» Requirement
From the first line of the data below, copy each line up to the one containing "4.0 | (400) |", and include that line too.

» Data section
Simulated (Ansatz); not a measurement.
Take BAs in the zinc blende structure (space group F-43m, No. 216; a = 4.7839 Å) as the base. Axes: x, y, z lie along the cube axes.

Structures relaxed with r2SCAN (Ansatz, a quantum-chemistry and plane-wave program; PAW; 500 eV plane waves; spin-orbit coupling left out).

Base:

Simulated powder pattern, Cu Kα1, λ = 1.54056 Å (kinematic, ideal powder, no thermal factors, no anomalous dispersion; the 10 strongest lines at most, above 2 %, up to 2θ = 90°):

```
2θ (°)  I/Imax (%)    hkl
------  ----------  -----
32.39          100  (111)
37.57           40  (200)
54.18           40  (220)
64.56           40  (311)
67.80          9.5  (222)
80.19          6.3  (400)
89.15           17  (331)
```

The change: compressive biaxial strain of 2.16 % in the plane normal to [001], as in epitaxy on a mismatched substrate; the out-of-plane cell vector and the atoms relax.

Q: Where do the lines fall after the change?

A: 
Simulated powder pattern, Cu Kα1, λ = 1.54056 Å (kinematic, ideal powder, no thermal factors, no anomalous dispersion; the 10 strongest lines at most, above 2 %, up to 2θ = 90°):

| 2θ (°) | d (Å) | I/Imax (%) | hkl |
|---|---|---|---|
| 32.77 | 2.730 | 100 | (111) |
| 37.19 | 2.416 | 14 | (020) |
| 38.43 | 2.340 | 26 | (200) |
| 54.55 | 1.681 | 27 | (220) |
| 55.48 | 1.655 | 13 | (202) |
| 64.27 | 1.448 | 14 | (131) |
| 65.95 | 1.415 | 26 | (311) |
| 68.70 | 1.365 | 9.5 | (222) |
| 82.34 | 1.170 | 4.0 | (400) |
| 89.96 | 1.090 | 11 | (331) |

» Exercise solution
Simulated (Ansatz); not a measurement.
Take BAs in the zinc blende structure (space group F-43m, No. 216; a = 4.7839 Å) as the base. Axes: x, y, z lie along the cube axes.

Structures relaxed with r2SCAN (Ansatz, a quantum-chemistry and plane-wave program; PAW; 500 eV plane waves; spin-orbit coupling left out).

Base:

Simulated powder pattern, Cu Kα1, λ = 1.54056 Å (kinematic, ideal powder, no thermal factors, no anomalous dispersion; the 10 strongest lines at most, above 2 %, up to 2θ = 90°):

```
2θ (°)  I/Imax (%)    hkl
------  ----------  -----
32.39          100  (111)
37.57           40  (200)
54.18           40  (220)
64.56           40  (311)
67.80          9.5  (222)
80.19          6.3  (400)
89.15           17  (331)
```

The change: compressive biaxial strain of 2.16 % in the plane normal to [001], as in epitaxy on a mismatched substrate; the out-of-plane cell vector and the atoms relax.

Q: Where do the lines fall after the change?

A: 
Simulated powder pattern, Cu Kα1, λ = 1.54056 Å (kinematic, ideal powder, no thermal factors, no anomalous dispersion; the 10 strongest lines at most, above 2 %, up to 2θ = 90°):

| 2θ (°) | d (Å) | I/Imax (%) | hkl |
|---|---|---|---|
| 32.77 | 2.730 | 100 | (111) |
| 37.19 | 2.416 | 14 | (020) |
| 38.43 | 2.340 | 26 | (200) |
| 54.55 | 1.681 | 27 | (220) |
| 55.48 | 1.655 | 13 | (202) |
| 64.27 | 1.448 | 14 | (131) |
| 65.95 | 1.415 | 26 | (311) |
| 68.70 | 1.365 | 9.5 | (222) |
| 82.34 | 1.170 | 4.0 | (400) |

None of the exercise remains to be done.